**Work item**
Every record that follows must be returned word for word.

★ ★ ★ ★ ★ ★ ★
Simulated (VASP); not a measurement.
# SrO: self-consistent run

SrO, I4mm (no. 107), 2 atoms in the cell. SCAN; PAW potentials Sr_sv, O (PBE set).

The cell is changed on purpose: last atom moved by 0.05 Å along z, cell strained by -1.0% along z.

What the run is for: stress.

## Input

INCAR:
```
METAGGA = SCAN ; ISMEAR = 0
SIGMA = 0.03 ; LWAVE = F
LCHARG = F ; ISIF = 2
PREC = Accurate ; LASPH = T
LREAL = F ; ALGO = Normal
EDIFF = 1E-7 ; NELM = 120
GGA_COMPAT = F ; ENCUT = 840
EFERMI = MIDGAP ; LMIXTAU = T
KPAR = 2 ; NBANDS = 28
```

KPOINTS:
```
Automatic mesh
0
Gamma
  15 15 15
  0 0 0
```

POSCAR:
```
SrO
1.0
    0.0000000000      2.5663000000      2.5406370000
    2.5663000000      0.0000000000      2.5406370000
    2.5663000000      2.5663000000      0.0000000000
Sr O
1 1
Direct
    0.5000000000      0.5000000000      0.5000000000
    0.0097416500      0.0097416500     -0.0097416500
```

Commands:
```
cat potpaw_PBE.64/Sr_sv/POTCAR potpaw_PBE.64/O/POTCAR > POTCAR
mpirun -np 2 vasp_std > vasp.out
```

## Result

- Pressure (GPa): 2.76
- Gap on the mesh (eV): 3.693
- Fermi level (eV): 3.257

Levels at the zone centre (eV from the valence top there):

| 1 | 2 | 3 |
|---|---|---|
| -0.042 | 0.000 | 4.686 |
★ ★ ★ ★ ★ ★ ★

**Response area**
Simulated (VASP); not a measurement.
# SrO: self-consistent run

SrO, I4mm (no. 107), 2 atoms in the cell. SCAN; PAW potentials Sr_sv, O (PBE set).

The cell is changed on purpose: last atom moved by 0.05 Å along z, cell strained by -1.0% along z.

What the run is for: stress.

## Input

INCAR:
```
METAGGA = SCAN ; ISMEAR = 0
SIGMA = 0.03 ; LWAVE = F
LCHARG = F ; ISIF = 2
PREC = Accurate ; LASPH = T
LREAL = F ; ALGO = Normal
EDIFF = 1E-7 ; NELM = 120
GGA_COMPAT = F ; ENCUT = 840
EFERMI = MIDGAP ; LMIXTAU = T
KPAR = 2 ; NBANDS = 28
```

KPOINTS:
```
Automatic mesh
0
Gamma
  15 15 15
  0 0 0
```

POSCAR:
```
SrO
1.0
    0.0000000000      2.5663000000      2.5406370000
    2.5663000000      0.0000000000      2.5406370000
    2.5663000000      2.5663000000      0.0000000000
Sr O
1 1
Direct
    0.5000000000      0.5000000000      0.5000000000
    0.0097416500      0.0097416500     -0.0097416500
```

Commands:
```
cat potpaw_PBE.64/Sr_sv/POTCAR potpaw_PBE.64/O/POTCAR > POTCAR
mpirun -np 2 vasp_std > vasp.out
```

## Result

- Pressure (GPa): 2.76
- Gap on the mesh (eV): 3.693
- Fermi level (eV): 3.257

Levels at the zone centre (eV from the valence top there):

| 1 | 2 | 3 |
|---|---|---|
| -0.042 | 0.000 | 4.686 |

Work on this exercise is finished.